════════

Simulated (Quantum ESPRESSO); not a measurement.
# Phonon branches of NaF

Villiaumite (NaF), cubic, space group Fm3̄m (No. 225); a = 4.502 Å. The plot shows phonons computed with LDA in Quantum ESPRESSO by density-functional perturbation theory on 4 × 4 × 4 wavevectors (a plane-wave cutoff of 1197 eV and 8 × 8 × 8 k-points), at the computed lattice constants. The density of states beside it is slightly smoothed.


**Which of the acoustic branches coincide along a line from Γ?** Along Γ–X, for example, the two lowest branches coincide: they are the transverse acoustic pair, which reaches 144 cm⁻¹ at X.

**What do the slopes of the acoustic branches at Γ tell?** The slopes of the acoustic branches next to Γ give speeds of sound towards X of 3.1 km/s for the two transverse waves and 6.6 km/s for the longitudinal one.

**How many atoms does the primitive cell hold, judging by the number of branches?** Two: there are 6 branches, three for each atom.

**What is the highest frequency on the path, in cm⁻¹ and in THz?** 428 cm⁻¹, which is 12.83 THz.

════════

Output the lines of the records above exactly as they appear, from the line containing "144 cm⁻¹ at X." through the line containing "for each atom.".

EXERCISE ANSWER:
**Which of the acoustic branches coincide along a line from Γ?** Along Γ–X, for example, the two lowest branches coincide: they are the transverse acoustic pair, which reaches 144 cm⁻¹ at X.

**What do the slopes of the acoustic branches at Γ tell?** The slopes of the acoustic branches next to Γ give speeds of sound towards X of 3.1 km/s for the two transverse waves and 6.6 km/s for the longitudinal one.

**How many atoms does the primitive cell hold, judging by the number of branches?** Two: there are 6 branches, three for each atom.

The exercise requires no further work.